[[ INFORMATION SUPPLIED open ]]

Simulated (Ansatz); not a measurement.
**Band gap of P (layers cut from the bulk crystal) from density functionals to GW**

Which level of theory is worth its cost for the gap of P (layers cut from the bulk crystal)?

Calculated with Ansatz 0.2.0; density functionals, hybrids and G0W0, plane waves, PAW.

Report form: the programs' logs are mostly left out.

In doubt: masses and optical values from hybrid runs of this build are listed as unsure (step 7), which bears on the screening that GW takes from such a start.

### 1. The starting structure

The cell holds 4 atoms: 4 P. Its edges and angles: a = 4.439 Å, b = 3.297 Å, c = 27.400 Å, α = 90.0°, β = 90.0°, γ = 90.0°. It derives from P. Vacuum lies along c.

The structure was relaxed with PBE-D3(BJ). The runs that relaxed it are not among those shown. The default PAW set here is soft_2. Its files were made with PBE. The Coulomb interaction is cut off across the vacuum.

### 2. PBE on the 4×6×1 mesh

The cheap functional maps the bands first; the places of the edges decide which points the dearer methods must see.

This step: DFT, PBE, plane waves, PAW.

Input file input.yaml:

[[ INFORMATION SUPPLIED closed ]]

WORK REQUEST: Take the entries above and copy them out exactly.

YOUR RESPONSE:
Simulated (Ansatz); not a measurement.
**Band gap of P (layers cut from the bulk crystal) from density functionals to GW**

Which level of theory is worth its cost for the gap of P (layers cut from the bulk crystal)?

Calculated with Ansatz 0.2.0; density functionals, hybrids and G0W0, plane waves, PAW.

Report form: the programs' logs are mostly left out.

In doubt: masses and optical values from hybrid runs of this build are listed as unsure (step 7), which bears on the screening that GW takes from such a start.

### 1. The starting structure

The cell holds 4 atoms: 4 P. Its edges and angles: a = 4.439 Å, b = 3.297 Å, c = 27.400 Å, α = 90.0°, β = 90.0°, γ = 90.0°. It derives from P. Vacuum lies along c.

The structure was relaxed with PBE-D3(BJ). The runs that relaxed it are not among those shown. The default PAW set here is soft_2. Its files were made with PBE. The Coulomb interaction is cut off across the vacuum.

### 2. PBE on the 4×6×1 mesh

The cheap functional maps the bands first; the places of the edges decide which points the dearer methods must see.

This step: DFT, PBE, plane waves, PAW.

Input file input.yaml:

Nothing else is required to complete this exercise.